* Brief
A faithful, word-for-word transcription of all the data is what is needed.

>>>

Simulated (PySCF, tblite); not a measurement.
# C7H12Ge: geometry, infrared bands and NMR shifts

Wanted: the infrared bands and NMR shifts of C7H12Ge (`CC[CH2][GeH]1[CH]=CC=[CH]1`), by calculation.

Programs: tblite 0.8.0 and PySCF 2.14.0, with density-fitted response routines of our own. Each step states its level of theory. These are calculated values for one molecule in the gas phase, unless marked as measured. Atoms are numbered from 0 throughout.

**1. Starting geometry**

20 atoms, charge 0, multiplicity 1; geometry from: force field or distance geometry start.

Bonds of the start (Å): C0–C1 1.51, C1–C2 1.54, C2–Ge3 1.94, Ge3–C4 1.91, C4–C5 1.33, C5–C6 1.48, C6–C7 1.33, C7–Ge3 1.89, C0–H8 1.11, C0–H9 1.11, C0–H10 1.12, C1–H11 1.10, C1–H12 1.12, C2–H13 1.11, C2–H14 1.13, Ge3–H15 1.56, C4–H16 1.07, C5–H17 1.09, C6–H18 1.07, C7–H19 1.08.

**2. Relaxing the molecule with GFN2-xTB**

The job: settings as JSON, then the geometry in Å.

<<<

* Problem solution
Simulated (PySCF, tblite); not a measurement.
# C7H12Ge: geometry, infrared bands and NMR shifts

Wanted: the infrared bands and NMR shifts of C7H12Ge (`CC[CH2][GeH]1[CH]=CC=[CH]1`), by calculation.

Programs: tblite 0.8.0 and PySCF 2.14.0, with density-fitted response routines of our own. Each step states its level of theory. These are calculated values for one molecule in the gas phase, unless marked as measured. Atoms are numbered from 0 throughout.

**1. Starting geometry**

20 atoms, charge 0, multiplicity 1; geometry from: force field or distance geometry start.

Bonds of the start (Å): C0–C1 1.51, C1–C2 1.54, C2–Ge3 1.94, Ge3–C4 1.91, C4–C5 1.33, C5–C6 1.48, C6–C7 1.33, C7–Ge3 1.89, C0–H8 1.11, C0–H9 1.11, C0–H10 1.12, C1–H11 1.10, C1–H12 1.12, C2–H13 1.11, C2–H14 1.13, Ge3–H15 1.56, C4–H16 1.07, C5–H17 1.09, C6–H18 1.07, C7–H19 1.08.

**2. Relaxing the molecule with GFN2-xTB**

The job: settings as JSON, then the geometry in Å.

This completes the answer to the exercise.